### [ACTION ITEM]
Please quote exactly the opening lines of the data, from the first line to the one where "# Sb2HC6N6, a" appears.

### [MATERIAL SUPPLIED]
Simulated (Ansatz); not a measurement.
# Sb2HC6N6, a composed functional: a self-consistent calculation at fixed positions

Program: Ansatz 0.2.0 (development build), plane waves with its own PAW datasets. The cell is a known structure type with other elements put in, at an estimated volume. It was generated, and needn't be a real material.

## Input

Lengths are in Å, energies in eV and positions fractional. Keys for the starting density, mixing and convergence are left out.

### [ANSWER SECTION]
Simulated (Ansatz); not a measurement.
# Sb2HC6N6, a composed functional: a self-consistent calculation at fixed positions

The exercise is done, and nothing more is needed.